ASSIGNED TASK. Given the entries that follow, write out exactly the lines starting at the one containing "The sticks are" and ending at the one containing "Match the spectrum to a structure.", both ends included, and only those.

+ + + + + + +

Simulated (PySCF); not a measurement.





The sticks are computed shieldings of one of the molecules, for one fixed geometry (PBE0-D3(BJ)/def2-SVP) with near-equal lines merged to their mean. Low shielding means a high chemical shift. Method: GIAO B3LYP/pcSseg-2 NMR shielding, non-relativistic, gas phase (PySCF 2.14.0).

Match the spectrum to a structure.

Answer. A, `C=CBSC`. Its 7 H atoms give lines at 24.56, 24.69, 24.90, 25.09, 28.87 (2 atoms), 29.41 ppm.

+ + + + + + +

RESULT.
The sticks are computed shieldings of one of the molecules, for one fixed geometry (PBE0-D3(BJ)/def2-SVP) with near-equal lines merged to their mean. Low shielding means a high chemical shift. Method: GIAO B3LYP/pcSseg-2 NMR shielding, non-relativistic, gas phase (PySCF 2.14.0).

Match the spectrum to a structure.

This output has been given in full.